## Work request
Starting at the line that has "Geometry: a structure" and stopping after the line that has "0.32 | 0.29 |", reproduce the listing below exactly; omit everything else.

[[ Provided material, beginning ]]

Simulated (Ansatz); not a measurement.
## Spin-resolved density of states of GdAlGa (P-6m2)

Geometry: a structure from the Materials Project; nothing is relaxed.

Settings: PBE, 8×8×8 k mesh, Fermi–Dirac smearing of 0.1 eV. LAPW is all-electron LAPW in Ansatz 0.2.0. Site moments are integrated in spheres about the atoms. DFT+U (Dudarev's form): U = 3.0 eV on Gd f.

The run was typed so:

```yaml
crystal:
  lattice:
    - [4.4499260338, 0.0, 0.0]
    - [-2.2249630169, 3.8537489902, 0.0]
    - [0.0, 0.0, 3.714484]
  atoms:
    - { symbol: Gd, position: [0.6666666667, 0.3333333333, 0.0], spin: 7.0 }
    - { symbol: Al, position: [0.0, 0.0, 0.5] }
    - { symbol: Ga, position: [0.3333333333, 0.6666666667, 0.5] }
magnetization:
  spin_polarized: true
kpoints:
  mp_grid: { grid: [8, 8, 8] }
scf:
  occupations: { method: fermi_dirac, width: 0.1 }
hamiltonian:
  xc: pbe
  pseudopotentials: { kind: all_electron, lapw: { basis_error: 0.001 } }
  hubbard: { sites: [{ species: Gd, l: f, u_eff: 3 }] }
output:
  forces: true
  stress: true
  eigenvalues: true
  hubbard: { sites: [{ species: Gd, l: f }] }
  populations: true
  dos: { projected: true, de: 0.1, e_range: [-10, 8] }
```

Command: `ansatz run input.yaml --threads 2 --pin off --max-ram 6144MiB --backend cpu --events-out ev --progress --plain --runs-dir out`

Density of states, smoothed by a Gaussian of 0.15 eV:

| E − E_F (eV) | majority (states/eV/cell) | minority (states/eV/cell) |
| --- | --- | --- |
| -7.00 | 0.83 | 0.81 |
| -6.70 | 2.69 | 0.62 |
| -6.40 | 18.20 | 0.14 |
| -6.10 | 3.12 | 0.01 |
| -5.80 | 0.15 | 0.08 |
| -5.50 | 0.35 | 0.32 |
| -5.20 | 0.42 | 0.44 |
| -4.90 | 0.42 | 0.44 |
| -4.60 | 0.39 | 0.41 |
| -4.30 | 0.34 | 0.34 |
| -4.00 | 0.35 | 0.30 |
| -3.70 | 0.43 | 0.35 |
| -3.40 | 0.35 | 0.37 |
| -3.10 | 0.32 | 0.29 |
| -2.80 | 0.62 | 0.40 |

[[ Provided material, end ]]

## Written answer
Geometry: a structure from the Materials Project; nothing is relaxed.

Settings: PBE, 8×8×8 k mesh, Fermi–Dirac smearing of 0.1 eV. LAPW is all-electron LAPW in Ansatz 0.2.0. Site moments are integrated in spheres about the atoms. DFT+U (Dudarev's form): U = 3.0 eV on Gd f.

The run was typed so:

```yaml
crystal:
  lattice:
    - [4.4499260338, 0.0, 0.0]
    - [-2.2249630169, 3.8537489902, 0.0]
    - [0.0, 0.0, 3.714484]
  atoms:
    - { symbol: Gd, position: [0.6666666667, 0.3333333333, 0.0], spin: 7.0 }
    - { symbol: Al, position: [0.0, 0.0, 0.5] }
    - { symbol: Ga, position: [0.3333333333, 0.6666666667, 0.5] }
magnetization:
  spin_polarized: true
kpoints:
  mp_grid: { grid: [8, 8, 8] }
scf:
  occupations: { method: fermi_dirac, width: 0.1 }
hamiltonian:
  xc: pbe
  pseudopotentials: { kind: all_electron, lapw: { basis_error: 0.001 } }
  hubbard: { sites: [{ species: Gd, l: f, u_eff: 3 }] }
output:
  forces: true
  stress: true
  eigenvalues: true
  hubbard: { sites: [{ species: Gd, l: f }] }
  populations: true
  dos: { projected: true, de: 0.1, e_range: [-10, 8] }
```

Command: `ansatz run input.yaml --threads 2 --pin off --max-ram 6144MiB --backend cpu --events-out ev --progress --plain --runs-dir out`

Density of states, smoothed by a Gaussian of 0.15 eV:

| E − E_F (eV) | majority (states/eV/cell) | minority (states/eV/cell) |
| --- | --- | --- |
| -7.00 | 0.83 | 0.81 |
| -6.70 | 2.69 | 0.62 |
| -6.40 | 18.20 | 0.14 |
| -6.10 | 3.12 | 0.01 |
| -5.80 | 0.15 | 0.08 |
| -5.50 | 0.35 | 0.32 |
| -5.20 | 0.42 | 0.44 |
| -4.90 | 0.42 | 0.44 |
| -4.60 | 0.39 | 0.41 |
| -4.30 | 0.34 | 0.34 |
| -4.00 | 0.35 | 0.30 |
| -3.70 | 0.43 | 0.35 |
| -3.40 | 0.35 | 0.37 |
| -3.10 | 0.32 | 0.29 |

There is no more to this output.